Brief: Below are some entries. Repeat exactly the lines from the one with "All numbers below" through the one with "Problem. Does this", and only those.

Listed entries:
# # # # #

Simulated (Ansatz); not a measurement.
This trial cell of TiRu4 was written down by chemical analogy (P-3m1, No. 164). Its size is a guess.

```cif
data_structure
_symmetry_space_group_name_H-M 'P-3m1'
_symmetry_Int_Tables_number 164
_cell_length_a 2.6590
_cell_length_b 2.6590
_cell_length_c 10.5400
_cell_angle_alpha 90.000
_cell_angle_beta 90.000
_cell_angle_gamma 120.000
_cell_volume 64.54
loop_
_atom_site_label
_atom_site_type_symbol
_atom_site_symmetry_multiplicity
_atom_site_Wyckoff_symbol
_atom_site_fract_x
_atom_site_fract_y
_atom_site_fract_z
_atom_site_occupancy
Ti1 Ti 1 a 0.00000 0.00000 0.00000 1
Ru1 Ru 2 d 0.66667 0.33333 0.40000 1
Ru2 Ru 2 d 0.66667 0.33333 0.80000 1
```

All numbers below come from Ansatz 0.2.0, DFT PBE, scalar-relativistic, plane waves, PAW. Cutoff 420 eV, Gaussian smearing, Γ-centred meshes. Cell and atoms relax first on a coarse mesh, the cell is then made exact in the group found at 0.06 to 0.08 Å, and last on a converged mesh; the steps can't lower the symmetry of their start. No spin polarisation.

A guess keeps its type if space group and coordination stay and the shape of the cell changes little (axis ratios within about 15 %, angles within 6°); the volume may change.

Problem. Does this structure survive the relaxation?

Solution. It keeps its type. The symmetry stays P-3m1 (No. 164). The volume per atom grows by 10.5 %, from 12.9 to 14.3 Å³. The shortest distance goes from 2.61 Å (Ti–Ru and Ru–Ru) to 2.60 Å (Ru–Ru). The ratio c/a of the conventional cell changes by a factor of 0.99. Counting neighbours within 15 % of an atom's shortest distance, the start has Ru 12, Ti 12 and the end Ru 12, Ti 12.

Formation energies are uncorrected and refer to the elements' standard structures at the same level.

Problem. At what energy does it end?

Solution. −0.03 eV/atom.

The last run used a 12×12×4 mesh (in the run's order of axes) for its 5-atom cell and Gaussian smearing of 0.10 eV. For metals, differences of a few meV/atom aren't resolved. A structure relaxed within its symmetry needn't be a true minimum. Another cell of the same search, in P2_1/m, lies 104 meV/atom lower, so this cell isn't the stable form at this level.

# # # # #

Answer section:
All numbers below come from Ansatz 0.2.0, DFT PBE, scalar-relativistic, plane waves, PAW. Cutoff 420 eV, Gaussian smearing, Γ-centred meshes. Cell and atoms relax first on a coarse mesh, the cell is then made exact in the group found at 0.06 to 0.08 Å, and last on a converged mesh; the steps can't lower the symmetry of their start. No spin polarisation.

A guess keeps its type if space group and coordination stay and the shape of the cell changes little (axis ratios within about 15 %, angles within 6°); the volume may change.

Problem. Does this structure survive the relaxation?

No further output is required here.